■ Work task: Copy the full listing exactly.

*** Source data ***

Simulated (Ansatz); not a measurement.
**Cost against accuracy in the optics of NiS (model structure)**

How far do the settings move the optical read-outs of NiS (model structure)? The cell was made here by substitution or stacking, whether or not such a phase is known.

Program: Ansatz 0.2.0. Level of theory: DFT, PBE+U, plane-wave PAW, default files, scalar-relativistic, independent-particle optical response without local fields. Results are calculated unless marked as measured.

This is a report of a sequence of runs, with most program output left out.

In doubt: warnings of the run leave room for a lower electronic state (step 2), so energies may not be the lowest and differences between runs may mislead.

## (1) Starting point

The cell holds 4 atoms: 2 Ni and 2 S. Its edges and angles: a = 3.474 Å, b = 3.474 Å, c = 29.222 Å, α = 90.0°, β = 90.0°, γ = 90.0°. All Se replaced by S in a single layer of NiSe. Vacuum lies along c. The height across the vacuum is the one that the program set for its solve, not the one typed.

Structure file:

*** End of Source data ***

■ Exercise response:
Simulated (Ansatz); not a measurement.
**Cost against accuracy in the optics of NiS (model structure)**

How far do the settings move the optical read-outs of NiS (model structure)? The cell was made here by substitution or stacking, whether or not such a phase is known.

Program: Ansatz 0.2.0. Level of theory: DFT, PBE+U, plane-wave PAW, default files, scalar-relativistic, independent-particle optical response without local fields. Results are calculated unless marked as measured.

This is a report of a sequence of runs, with most program output left out.

In doubt: warnings of the run leave room for a lower electronic state (step 2), so energies may not be the lowest and differences between runs may mislead.

## (1) Starting point

The cell holds 4 atoms: 2 Ni and 2 S. Its edges and angles: a = 3.474 Å, b = 3.474 Å, c = 29.222 Å, α = 90.0°, β = 90.0°, γ = 90.0°. All Se replaced by S in a single layer of NiSe. Vacuum lies along c. The height across the vacuum is the one that the program set for its solve, not the one typed.

Structure file:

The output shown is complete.